● **Requirement**
Give back the full material exactly. Omit no line.

● **Extracted material**
============

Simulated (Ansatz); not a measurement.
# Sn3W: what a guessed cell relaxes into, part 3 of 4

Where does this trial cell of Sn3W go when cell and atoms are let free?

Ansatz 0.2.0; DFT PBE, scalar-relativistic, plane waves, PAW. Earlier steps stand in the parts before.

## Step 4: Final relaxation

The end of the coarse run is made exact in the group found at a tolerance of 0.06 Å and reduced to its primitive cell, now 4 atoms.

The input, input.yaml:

============

● **Exercise output**
Simulated (Ansatz); not a measurement.
# Sn3W: what a guessed cell relaxes into, part 3 of 4

Where does this trial cell of Sn3W go when cell and atoms are let free?

Ansatz 0.2.0; DFT PBE, scalar-relativistic, plane waves, PAW. Earlier steps stand in the parts before.

## Step 4: Final relaxation

The end of the coarse run is made exact in the group found at a tolerance of 0.06 Å and reduced to its primitive cell, now 4 atoms.

The input, input.yaml:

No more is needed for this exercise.